Activity
Only one stretch of the data below is wanted: the lines starting at the one with "# Lu (Im-3m) in VASP: a series of runs" and ending at the one with "## Step 1: The cell of the first run", both included, given again exactly.

Material shown
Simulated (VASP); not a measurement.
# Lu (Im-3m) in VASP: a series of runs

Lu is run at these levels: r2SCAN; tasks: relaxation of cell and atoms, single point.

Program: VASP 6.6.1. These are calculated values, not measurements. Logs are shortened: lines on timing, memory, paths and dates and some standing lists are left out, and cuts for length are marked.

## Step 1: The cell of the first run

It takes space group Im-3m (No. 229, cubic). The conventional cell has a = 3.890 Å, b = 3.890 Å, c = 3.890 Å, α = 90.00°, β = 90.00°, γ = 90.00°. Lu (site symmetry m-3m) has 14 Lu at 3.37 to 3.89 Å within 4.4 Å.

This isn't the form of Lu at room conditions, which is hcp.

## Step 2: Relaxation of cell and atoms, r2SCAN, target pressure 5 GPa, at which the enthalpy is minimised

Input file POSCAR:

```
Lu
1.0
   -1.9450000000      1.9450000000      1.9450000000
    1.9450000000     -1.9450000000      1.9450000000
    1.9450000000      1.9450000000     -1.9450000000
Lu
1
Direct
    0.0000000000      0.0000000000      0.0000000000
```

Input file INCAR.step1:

Answer area
# Lu (Im-3m) in VASP: a series of runs

Lu is run at these levels: r2SCAN; tasks: relaxation of cell and atoms, single point.

Program: VASP 6.6.1. These are calculated values, not measurements. Logs are shortened: lines on timing, memory, paths and dates and some standing lists are left out, and cuts for length are marked.

## Step 1: The cell of the first run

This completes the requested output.